-- Opening Marker --

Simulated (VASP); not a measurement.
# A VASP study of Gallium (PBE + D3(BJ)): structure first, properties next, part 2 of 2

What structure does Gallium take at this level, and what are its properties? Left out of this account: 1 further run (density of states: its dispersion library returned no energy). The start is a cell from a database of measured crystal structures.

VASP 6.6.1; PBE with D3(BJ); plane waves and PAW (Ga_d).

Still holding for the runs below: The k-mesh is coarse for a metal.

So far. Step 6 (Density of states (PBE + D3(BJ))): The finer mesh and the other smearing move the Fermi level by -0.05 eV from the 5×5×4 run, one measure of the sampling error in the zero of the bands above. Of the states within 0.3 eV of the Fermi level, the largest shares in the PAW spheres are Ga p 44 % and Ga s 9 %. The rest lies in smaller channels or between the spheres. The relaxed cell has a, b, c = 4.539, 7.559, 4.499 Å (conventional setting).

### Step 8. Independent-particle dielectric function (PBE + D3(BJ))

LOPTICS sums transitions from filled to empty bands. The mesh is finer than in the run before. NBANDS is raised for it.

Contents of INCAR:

-- Closing Marker --

WORK INSTRUCTION - Taking the records above, retype every line from the one with "### Step 8." down to the one with "LOPTICS sums transitions", exactly and with nothing else.

EXERCISE SOLUTION -
### Step 8. Independent-particle dielectric function (PBE + D3(BJ))

LOPTICS sums transitions from filled to empty bands. The mesh is finer than in the run before. NBANDS is raised for it.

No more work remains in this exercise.